(RECORD EXCERPTS begins)
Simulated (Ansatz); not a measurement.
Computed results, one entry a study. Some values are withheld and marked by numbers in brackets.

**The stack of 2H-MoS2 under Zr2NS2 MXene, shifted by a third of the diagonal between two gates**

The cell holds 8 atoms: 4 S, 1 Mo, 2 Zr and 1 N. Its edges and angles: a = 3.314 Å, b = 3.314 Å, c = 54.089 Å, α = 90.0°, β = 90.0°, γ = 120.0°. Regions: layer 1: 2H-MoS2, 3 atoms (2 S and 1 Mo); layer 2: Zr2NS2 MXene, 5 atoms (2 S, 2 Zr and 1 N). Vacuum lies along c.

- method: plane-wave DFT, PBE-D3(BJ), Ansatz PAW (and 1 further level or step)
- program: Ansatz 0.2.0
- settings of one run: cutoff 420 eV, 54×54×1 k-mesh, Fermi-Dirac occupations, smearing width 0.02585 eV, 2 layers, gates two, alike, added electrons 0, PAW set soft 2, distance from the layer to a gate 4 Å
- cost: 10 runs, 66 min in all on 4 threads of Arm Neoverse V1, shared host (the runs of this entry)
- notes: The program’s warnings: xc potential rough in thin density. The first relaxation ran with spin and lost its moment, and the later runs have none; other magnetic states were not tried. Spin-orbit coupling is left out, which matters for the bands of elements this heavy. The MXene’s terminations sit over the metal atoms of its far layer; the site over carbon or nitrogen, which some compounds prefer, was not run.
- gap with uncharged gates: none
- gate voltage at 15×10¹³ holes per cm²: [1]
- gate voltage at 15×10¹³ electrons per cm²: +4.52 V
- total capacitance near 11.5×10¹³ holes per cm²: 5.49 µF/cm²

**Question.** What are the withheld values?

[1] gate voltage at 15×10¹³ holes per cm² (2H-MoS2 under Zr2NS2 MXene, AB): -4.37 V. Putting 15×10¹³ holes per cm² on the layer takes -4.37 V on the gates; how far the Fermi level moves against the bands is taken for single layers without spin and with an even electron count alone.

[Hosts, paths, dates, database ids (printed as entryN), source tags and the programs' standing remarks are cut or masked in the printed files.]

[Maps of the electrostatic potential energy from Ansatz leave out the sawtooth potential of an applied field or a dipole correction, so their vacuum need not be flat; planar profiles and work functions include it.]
(RECORD EXCERPTS ends)

ASSIGNED TASK: Everything from the first line of the records above to the line containing "- cost: 10 runs, 66", inclusive, should be repeated exactly; leave out the rest.

ANSWER SPACE:
Simulated (Ansatz); not a measurement.
Computed results, one entry a study. Some values are withheld and marked by numbers in brackets.

**The stack of 2H-MoS2 under Zr2NS2 MXene, shifted by a third of the diagonal between two gates**

The cell holds 8 atoms: 4 S, 1 Mo, 2 Zr and 1 N. Its edges and angles: a = 3.314 Å, b = 3.314 Å, c = 54.089 Å, α = 90.0°, β = 90.0°, γ = 120.0°. Regions: layer 1: 2H-MoS2, 3 atoms (2 S and 1 Mo); layer 2: Zr2NS2 MXene, 5 atoms (2 S, 2 Zr and 1 N). Vacuum lies along c.

- method: plane-wave DFT, PBE-D3(BJ), Ansatz PAW (and 1 further level or step)
- program: Ansatz 0.2.0
- settings of one run: cutoff 420 eV, 54×54×1 k-mesh, Fermi-Dirac occupations, smearing width 0.02585 eV, 2 layers, gates two, alike, added electrons 0, PAW set soft 2, distance from the layer to a gate 4 Å
- cost: 10 runs, 66 min in all on 4 threads of Arm Neoverse V1, shared host (the runs of this entry)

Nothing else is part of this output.